-- Data for analysis --
((

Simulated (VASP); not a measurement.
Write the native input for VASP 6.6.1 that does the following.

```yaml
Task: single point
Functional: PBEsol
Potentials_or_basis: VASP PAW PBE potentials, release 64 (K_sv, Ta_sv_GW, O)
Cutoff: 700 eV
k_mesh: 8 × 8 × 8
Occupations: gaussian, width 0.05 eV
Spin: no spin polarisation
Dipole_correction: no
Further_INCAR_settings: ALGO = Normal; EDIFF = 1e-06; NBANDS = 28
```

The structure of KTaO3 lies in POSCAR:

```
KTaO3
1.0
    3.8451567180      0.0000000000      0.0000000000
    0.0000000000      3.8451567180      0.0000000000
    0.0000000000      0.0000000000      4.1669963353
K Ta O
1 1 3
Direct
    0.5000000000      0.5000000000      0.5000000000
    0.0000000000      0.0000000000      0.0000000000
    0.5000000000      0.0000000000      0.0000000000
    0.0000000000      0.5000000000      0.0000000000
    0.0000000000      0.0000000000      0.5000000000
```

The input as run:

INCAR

))

-- Requirement --
Transcribe the material above word for word.

-- Written response --
Simulated (VASP); not a measurement.
Write the native input for VASP 6.6.1 that does the following.

```yaml
Task: single point
Functional: PBEsol
Potentials_or_basis: VASP PAW PBE potentials, release 64 (K_sv, Ta_sv_GW, O)
Cutoff: 700 eV
k_mesh: 8 × 8 × 8
Occupations: gaussian, width 0.05 eV
Spin: no spin polarisation
Dipole_correction: no
Further_INCAR_settings: ALGO = Normal; EDIFF = 1e-06; NBANDS = 28
```

The structure of KTaO3 lies in POSCAR:

```
KTaO3
1.0
    3.8451567180      0.0000000000      0.0000000000
    0.0000000000      3.8451567180      0.0000000000
    0.0000000000      0.0000000000      4.1669963353
K Ta O
1 1 3
Direct
    0.5000000000      0.5000000000      0.5000000000
    0.0000000000      0.0000000000      0.0000000000
    0.5000000000      0.0000000000      0.0000000000
    0.0000000000      0.5000000000      0.0000000000
    0.0000000000      0.0000000000      0.5000000000
```

The input as run:

INCAR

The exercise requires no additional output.